### Record set
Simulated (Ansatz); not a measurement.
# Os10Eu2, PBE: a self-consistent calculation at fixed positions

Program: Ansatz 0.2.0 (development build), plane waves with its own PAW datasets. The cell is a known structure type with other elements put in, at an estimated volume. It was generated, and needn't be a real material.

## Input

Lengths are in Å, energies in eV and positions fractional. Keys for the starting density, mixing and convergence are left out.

### Brief
Print each entry above word for word, leaving none out.

### Exercise response
Simulated (Ansatz); not a measurement.
# Os10Eu2, PBE: a self-consistent calculation at fixed positions

Program: Ansatz 0.2.0 (development build), plane waves with its own PAW datasets. The cell is a known structure type with other elements put in, at an estimated volume. It was generated, and needn't be a real material.

## Input

Lengths are in Å, energies in eV and positions fractional. Keys for the starting density, mixing and convergence are left out.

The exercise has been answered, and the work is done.